**Given entries**
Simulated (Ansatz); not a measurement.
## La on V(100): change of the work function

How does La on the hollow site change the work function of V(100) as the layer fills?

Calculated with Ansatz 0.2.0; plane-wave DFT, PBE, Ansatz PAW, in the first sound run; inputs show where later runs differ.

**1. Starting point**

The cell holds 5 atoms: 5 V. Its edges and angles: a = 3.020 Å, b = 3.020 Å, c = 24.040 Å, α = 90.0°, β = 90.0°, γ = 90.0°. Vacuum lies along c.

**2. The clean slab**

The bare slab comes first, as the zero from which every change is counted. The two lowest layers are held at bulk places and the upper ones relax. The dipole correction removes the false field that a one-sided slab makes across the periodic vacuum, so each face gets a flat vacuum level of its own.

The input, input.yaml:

**Work order**
Word for word, give the whole listing again.

**Task output**
Simulated (Ansatz); not a measurement.
## La on V(100): change of the work function

How does La on the hollow site change the work function of V(100) as the layer fills?

Calculated with Ansatz 0.2.0; plane-wave DFT, PBE, Ansatz PAW, in the first sound run; inputs show where later runs differ.

**1. Starting point**

The cell holds 5 atoms: 5 V. Its edges and angles: a = 3.020 Å, b = 3.020 Å, c = 24.040 Å, α = 90.0°, β = 90.0°, γ = 90.0°. Vacuum lies along c.

**2. The clean slab**

The bare slab comes first, as the zero from which every change is counted. The two lowest layers are held at bulk places and the upper ones relax. The dipole correction removes the false field that a one-sided slab makes across the periodic vacuum, so each face gets a flat vacuum level of its own.

The input, input.yaml:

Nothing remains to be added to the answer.